### Required action:
Exactly the lines from the beginning of the material to the line with "Output of the" are to be repeated, both ends included.

### Provided material:
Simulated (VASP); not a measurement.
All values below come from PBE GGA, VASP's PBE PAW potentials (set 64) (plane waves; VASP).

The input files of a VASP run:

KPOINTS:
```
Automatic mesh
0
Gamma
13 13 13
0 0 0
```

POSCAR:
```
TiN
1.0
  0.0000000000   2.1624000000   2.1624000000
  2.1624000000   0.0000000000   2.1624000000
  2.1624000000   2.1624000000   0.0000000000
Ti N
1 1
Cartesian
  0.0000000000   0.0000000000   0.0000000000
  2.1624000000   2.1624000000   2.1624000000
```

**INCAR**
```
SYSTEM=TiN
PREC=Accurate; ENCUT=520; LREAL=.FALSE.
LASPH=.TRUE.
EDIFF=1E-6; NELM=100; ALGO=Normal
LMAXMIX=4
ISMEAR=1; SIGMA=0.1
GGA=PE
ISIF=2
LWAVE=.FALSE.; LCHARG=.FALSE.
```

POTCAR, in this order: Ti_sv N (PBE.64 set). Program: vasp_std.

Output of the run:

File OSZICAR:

### Task answer:
Simulated (VASP); not a measurement.
All values below come from PBE GGA, VASP's PBE PAW potentials (set 64) (plane waves; VASP).

The input files of a VASP run:

KPOINTS:
```
Automatic mesh
0
Gamma
13 13 13
0 0 0
```

POSCAR:
```
TiN
1.0
  0.0000000000   2.1624000000   2.1624000000
  2.1624000000   0.0000000000   2.1624000000
  2.1624000000   2.1624000000   0.0000000000
Ti N
1 1
Cartesian
  0.0000000000   0.0000000000   0.0000000000
  2.1624000000   2.1624000000   2.1624000000
```

**INCAR**
```
SYSTEM=TiN
PREC=Accurate; ENCUT=520; LREAL=.FALSE.
LASPH=.TRUE.
EDIFF=1E-6; NELM=100; ALGO=Normal
LMAXMIX=4
ISMEAR=1; SIGMA=0.1
GGA=PE
ISIF=2
LWAVE=.FALSE.; LCHARG=.FALSE.
```

POTCAR, in this order: Ti_sv N (PBE.64 set). Program: vasp_std.

Output of the run:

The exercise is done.